*THE DATA*.
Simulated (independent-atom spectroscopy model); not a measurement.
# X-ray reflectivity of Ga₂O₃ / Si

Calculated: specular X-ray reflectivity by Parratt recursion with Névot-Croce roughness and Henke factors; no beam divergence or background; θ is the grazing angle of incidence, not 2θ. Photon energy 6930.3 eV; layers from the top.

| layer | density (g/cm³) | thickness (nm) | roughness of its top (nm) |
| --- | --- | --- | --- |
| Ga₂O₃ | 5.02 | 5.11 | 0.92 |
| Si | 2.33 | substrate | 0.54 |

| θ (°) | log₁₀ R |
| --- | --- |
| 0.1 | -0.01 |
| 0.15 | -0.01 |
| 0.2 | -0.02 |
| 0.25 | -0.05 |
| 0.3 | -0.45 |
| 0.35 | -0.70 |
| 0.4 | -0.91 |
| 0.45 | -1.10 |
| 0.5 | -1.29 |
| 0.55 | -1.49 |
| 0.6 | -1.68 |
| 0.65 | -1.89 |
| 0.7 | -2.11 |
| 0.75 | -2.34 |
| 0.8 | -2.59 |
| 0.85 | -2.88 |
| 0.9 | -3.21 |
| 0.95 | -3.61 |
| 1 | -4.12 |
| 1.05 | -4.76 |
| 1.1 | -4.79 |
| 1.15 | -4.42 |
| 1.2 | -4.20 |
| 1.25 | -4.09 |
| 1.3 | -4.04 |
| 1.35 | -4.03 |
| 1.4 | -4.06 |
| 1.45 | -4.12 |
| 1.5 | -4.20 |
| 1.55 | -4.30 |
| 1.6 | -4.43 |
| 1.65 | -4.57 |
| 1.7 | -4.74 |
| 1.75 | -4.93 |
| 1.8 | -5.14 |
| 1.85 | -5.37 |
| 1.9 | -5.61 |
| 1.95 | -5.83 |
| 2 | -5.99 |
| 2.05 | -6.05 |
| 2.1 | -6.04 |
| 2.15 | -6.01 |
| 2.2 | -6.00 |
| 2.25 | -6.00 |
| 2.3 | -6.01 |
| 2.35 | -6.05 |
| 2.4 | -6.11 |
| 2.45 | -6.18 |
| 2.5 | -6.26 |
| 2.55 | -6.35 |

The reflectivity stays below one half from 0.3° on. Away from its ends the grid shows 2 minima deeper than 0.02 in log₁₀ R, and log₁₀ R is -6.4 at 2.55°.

*BRIEF*. In the answer, the lines from the first line of the data above through the line containing "0.7 | -2.11 |" must appear exactly as written, with nothing else.

*TASK RESULT*.
Simulated (independent-atom spectroscopy model); not a measurement.
# X-ray reflectivity of Ga₂O₃ / Si

Calculated: specular X-ray reflectivity by Parratt recursion with Névot-Croce roughness and Henke factors; no beam divergence or background; θ is the grazing angle of incidence, not 2θ. Photon energy 6930.3 eV; layers from the top.

| layer | density (g/cm³) | thickness (nm) | roughness of its top (nm) |
| --- | --- | --- | --- |
| Ga₂O₃ | 5.02 | 5.11 | 0.92 |
| Si | 2.33 | substrate | 0.54 |

| θ (°) | log₁₀ R |
| --- | --- |
| 0.1 | -0.01 |
| 0.15 | -0.01 |
| 0.2 | -0.02 |
| 0.25 | -0.05 |
| 0.3 | -0.45 |
| 0.35 | -0.70 |
| 0.4 | -0.91 |
| 0.45 | -1.10 |
| 0.5 | -1.29 |
| 0.55 | -1.49 |
| 0.6 | -1.68 |
| 0.65 | -1.89 |
| 0.7 | -2.11 |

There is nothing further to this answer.